= Dataset records =
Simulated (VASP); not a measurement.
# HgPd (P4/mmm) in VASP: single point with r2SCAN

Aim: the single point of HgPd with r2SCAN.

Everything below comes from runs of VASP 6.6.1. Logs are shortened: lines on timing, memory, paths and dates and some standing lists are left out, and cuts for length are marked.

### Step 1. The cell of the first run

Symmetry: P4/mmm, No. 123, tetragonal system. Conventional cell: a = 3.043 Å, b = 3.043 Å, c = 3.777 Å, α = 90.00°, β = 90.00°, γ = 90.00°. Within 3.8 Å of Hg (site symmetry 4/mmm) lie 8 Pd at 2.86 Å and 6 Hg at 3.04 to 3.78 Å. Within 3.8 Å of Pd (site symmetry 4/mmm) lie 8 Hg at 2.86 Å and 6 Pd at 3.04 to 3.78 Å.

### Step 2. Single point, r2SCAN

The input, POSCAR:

= Task item =
Transcribe every record. Match each line exactly.

= Response =
Simulated (VASP); not a measurement.
# HgPd (P4/mmm) in VASP: single point with r2SCAN

Aim: the single point of HgPd with r2SCAN.

Everything below comes from runs of VASP 6.6.1. Logs are shortened: lines on timing, memory, paths and dates and some standing lists are left out, and cuts for length are marked.

### Step 1. The cell of the first run

Symmetry: P4/mmm, No. 123, tetragonal system. Conventional cell: a = 3.043 Å, b = 3.043 Å, c = 3.777 Å, α = 90.00°, β = 90.00°, γ = 90.00°. Within 3.8 Å of Hg (site symmetry 4/mmm) lie 8 Pd at 2.86 Å and 6 Hg at 3.04 to 3.78 Å. Within 3.8 Å of Pd (site symmetry 4/mmm) lie 8 Hg at 2.86 Å and 6 Pd at 3.04 to 3.78 Å.

### Step 2. Single point, r2SCAN

The input, POSCAR:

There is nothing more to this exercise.